-------- EXTRACTED MATERIAL

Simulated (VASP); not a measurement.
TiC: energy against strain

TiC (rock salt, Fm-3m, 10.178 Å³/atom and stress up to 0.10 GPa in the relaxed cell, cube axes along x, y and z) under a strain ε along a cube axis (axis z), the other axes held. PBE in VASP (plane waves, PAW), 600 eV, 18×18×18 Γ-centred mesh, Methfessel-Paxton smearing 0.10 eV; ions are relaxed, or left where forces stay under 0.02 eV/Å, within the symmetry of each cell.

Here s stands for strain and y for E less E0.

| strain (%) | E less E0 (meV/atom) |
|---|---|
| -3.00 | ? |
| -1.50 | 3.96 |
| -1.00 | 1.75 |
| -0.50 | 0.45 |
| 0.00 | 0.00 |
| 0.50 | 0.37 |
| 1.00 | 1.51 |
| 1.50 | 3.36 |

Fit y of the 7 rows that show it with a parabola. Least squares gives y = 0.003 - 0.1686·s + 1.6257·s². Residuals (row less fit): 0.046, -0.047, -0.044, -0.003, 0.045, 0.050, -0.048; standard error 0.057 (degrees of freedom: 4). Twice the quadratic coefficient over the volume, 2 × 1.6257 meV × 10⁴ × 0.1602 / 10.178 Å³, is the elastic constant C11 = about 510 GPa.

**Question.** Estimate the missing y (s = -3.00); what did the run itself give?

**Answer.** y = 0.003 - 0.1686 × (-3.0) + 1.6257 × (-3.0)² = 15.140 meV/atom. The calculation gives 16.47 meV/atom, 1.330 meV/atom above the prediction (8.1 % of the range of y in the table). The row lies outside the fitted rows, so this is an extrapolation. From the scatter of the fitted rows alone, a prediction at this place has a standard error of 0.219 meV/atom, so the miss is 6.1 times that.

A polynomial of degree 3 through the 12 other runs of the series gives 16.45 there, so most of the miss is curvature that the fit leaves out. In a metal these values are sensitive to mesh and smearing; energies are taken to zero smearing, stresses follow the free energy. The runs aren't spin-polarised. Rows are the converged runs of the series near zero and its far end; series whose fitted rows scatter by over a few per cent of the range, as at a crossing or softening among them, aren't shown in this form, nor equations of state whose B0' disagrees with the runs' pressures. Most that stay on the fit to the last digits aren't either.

----------------

■ **WORK TASK**: Transcribe, word for word, the data above from its first line through the line with "6.1 times that.", and include nothing else.

■ **RESPONSE AREA**:
Simulated (VASP); not a measurement.
TiC: energy against strain

TiC (rock salt, Fm-3m, 10.178 Å³/atom and stress up to 0.10 GPa in the relaxed cell, cube axes along x, y and z) under a strain ε along a cube axis (axis z), the other axes held. PBE in VASP (plane waves, PAW), 600 eV, 18×18×18 Γ-centred mesh, Methfessel-Paxton smearing 0.10 eV; ions are relaxed, or left where forces stay under 0.02 eV/Å, within the symmetry of each cell.

Here s stands for strain and y for E less E0.

| strain (%) | E less E0 (meV/atom) |
|---|---|
| -3.00 | ? |
| -1.50 | 3.96 |
| -1.00 | 1.75 |
| -0.50 | 0.45 |
| 0.00 | 0.00 |
| 0.50 | 0.37 |
| 1.00 | 1.51 |
| 1.50 | 3.36 |

Fit y of the 7 rows that show it with a parabola. Least squares gives y = 0.003 - 0.1686·s + 1.6257·s². Residuals (row less fit): 0.046, -0.047, -0.044, -0.003, 0.045, 0.050, -0.048; standard error 0.057 (degrees of freedom: 4). Twice the quadratic coefficient over the volume, 2 × 1.6257 meV × 10⁴ × 0.1602 / 10.178 Å³, is the elastic constant C11 = about 510 GPa.

**Question.** Estimate the missing y (s = -3.00); what did the run itself give?

**Answer.** y = 0.003 - 0.1686 × (-3.0) + 1.6257 × (-3.0)² = 15.140 meV/atom. The calculation gives 16.47 meV/atom, 1.330 meV/atom above the prediction (8.1 % of the range of y in the table). The row lies outside the fitted rows, so this is an extrapolation. From the scatter of the fitted rows alone, a prediction at this place has a standard error of 0.219 meV/atom, so the miss is 6.1 times that.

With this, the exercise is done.